=== Section Start ===

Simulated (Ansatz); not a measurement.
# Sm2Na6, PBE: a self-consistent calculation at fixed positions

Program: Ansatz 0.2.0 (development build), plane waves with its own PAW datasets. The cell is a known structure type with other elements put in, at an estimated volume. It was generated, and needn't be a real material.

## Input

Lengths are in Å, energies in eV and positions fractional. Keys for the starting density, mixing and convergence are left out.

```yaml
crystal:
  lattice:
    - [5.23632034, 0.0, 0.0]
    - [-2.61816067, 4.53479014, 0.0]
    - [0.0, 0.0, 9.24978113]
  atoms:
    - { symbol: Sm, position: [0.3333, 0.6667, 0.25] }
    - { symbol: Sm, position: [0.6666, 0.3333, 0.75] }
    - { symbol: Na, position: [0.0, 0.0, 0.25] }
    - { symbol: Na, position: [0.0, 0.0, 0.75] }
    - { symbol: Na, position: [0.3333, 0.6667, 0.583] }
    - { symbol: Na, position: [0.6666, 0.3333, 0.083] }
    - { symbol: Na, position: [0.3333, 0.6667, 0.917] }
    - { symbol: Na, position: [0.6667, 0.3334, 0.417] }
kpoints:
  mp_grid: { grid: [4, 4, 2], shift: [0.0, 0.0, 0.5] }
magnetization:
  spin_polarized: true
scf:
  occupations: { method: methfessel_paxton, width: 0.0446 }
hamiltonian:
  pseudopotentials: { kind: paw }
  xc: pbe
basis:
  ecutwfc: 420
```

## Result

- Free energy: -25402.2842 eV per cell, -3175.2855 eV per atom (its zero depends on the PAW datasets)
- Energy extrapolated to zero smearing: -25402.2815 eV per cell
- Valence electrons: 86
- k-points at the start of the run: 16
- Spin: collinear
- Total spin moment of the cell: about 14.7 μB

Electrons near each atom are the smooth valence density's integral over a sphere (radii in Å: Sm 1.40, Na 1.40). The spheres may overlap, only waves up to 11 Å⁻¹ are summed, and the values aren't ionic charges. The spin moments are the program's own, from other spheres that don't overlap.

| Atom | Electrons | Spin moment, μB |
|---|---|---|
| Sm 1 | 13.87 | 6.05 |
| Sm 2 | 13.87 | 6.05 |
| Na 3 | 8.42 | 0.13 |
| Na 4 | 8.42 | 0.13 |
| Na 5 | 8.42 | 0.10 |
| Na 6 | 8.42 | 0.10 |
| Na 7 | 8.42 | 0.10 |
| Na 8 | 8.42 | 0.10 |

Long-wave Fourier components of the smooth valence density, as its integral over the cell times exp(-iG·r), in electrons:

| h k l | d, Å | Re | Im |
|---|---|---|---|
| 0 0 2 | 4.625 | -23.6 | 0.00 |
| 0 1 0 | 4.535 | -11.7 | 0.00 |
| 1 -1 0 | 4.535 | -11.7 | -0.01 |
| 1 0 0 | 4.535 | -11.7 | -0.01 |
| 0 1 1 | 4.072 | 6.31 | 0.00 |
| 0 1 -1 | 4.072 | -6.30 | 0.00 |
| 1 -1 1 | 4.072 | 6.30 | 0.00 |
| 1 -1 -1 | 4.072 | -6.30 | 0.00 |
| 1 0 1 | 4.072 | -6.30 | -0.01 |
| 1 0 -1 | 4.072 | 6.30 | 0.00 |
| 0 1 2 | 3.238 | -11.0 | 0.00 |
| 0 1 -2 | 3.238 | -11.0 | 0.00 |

=== Section End ===

There is a run of lines above from the one with "Electrons near each" to the one with "-23.6 | 0.00 |"; print exactly that run, both ends included, and nothing else.

**Exercise answer**
Electrons near each atom are the smooth valence density's integral over a sphere (radii in Å: Sm 1.40, Na 1.40). The spheres may overlap, only waves up to 11 Å⁻¹ are summed, and the values aren't ionic charges. The spin moments are the program's own, from other spheres that don't overlap.

| Atom | Electrons | Spin moment, μB |
|---|---|---|
| Sm 1 | 13.87 | 6.05 |
| Sm 2 | 13.87 | 6.05 |
| Na 3 | 8.42 | 0.13 |
| Na 4 | 8.42 | 0.13 |
| Na 5 | 8.42 | 0.10 |
| Na 6 | 8.42 | 0.10 |
| Na 7 | 8.42 | 0.10 |
| Na 8 | 8.42 | 0.10 |

Long-wave Fourier components of the smooth valence density, as its integral over the cell times exp(-iG·r), in electrons:

| h k l | d, Å | Re | Im |
|---|---|---|---|
| 0 0 2 | 4.625 | -23.6 | 0.00 |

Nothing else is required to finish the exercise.